> [SUPPLIED ENTRIES]:
——————

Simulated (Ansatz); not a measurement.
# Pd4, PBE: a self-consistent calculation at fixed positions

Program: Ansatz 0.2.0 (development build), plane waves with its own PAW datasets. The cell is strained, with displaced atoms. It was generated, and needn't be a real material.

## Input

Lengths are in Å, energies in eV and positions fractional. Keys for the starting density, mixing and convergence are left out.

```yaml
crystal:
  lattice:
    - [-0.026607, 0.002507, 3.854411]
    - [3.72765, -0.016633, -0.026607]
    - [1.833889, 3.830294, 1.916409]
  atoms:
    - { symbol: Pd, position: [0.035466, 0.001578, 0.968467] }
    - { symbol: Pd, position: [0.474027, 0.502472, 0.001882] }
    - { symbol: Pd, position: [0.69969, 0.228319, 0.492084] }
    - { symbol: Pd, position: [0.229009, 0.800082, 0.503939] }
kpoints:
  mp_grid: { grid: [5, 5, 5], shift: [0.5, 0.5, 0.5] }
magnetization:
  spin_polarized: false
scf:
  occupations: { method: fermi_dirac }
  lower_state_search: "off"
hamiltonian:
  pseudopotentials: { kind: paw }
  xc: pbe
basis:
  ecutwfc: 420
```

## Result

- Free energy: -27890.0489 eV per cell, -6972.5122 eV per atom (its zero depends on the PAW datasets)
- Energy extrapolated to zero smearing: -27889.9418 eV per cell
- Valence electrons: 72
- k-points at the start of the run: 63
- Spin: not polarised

——————

> [ACTIVITY]:
Each line in the material above must be retyped without alteration.

> [WRITTEN REPLY]:
Simulated (Ansatz); not a measurement.
# Pd4, PBE: a self-consistent calculation at fixed positions

Program: Ansatz 0.2.0 (development build), plane waves with its own PAW datasets. The cell is strained, with displaced atoms. It was generated, and needn't be a real material.

## Input

Lengths are in Å, energies in eV and positions fractional. Keys for the starting density, mixing and convergence are left out.

```yaml
crystal:
  lattice:
    - [-0.026607, 0.002507, 3.854411]
    - [3.72765, -0.016633, -0.026607]
    - [1.833889, 3.830294, 1.916409]
  atoms:
    - { symbol: Pd, position: [0.035466, 0.001578, 0.968467] }
    - { symbol: Pd, position: [0.474027, 0.502472, 0.001882] }
    - { symbol: Pd, position: [0.69969, 0.228319, 0.492084] }
    - { symbol: Pd, position: [0.229009, 0.800082, 0.503939] }
kpoints:
  mp_grid: { grid: [5, 5, 5], shift: [0.5, 0.5, 0.5] }
magnetization:
  spin_polarized: false
scf:
  occupations: { method: fermi_dirac }
  lower_state_search: "off"
hamiltonian:
  pseudopotentials: { kind: paw }
  xc: pbe
basis:
  ecutwfc: 420
```

## Result

- Free energy: -27890.0489 eV per cell, -6972.5122 eV per atom (its zero depends on the PAW datasets)
- Energy extrapolated to zero smearing: -27889.9418 eV per cell
- Valence electrons: 72
- k-points at the start of the run: 63
- Spin: not polarised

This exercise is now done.